In full and without alteration, transcribe the listing.

=== LISTED RECORDS ===
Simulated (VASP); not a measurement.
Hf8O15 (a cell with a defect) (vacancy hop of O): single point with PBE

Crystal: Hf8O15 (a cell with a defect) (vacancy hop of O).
===

§ **RESPONSE BOX**:
Simulated (VASP); not a measurement.
Hf8O15 (a cell with a defect) (vacancy hop of O): single point with PBE

Crystal: Hf8O15 (a cell with a defect) (vacancy hop of O).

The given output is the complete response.